## EXERCISE
Please write out exactly the lines of the data below from the line holding "H V_zz (η) |" through the line holding "V_zz in 10²¹", and leave out the rest.

++++++++++++++++++++

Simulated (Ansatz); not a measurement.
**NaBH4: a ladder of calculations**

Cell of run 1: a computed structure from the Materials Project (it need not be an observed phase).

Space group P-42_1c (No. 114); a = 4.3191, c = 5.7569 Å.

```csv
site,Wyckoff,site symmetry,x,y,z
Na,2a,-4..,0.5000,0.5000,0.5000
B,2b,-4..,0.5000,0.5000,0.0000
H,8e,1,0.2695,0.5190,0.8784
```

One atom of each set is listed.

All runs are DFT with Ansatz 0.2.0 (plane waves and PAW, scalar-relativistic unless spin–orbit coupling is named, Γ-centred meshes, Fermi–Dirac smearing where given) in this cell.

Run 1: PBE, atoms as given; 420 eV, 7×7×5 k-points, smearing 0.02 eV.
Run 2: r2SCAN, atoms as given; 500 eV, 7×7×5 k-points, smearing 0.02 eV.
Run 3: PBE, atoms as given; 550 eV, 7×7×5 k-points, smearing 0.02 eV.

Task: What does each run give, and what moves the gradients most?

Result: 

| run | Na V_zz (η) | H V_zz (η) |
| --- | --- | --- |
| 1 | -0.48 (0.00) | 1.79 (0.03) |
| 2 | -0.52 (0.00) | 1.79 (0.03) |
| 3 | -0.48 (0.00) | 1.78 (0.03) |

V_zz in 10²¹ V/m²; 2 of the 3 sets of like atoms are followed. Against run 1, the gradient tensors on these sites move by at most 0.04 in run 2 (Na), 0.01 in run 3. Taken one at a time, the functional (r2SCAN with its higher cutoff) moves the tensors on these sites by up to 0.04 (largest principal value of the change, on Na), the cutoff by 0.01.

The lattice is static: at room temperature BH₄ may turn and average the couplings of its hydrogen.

++++++++++++++++++++

## EXPECTED ANSWER
| run | Na V_zz (η) | H V_zz (η) |
| --- | --- | --- |
| 1 | -0.48 (0.00) | 1.79 (0.03) |
| 2 | -0.52 (0.00) | 1.79 (0.03) |
| 3 | -0.48 (0.00) | 1.78 (0.03) |

V_zz in 10²¹ V/m²; 2 of the 3 sets of like atoms are followed. Against run 1, the gradient tensors on these sites move by at most 0.04 in run 2 (Na), 0.01 in run 3. Taken one at a time, the functional (r2SCAN with its higher cutoff) moves the tensors on these sites by up to 0.04 (largest principal value of the change, on Na), the cutoff by 0.01.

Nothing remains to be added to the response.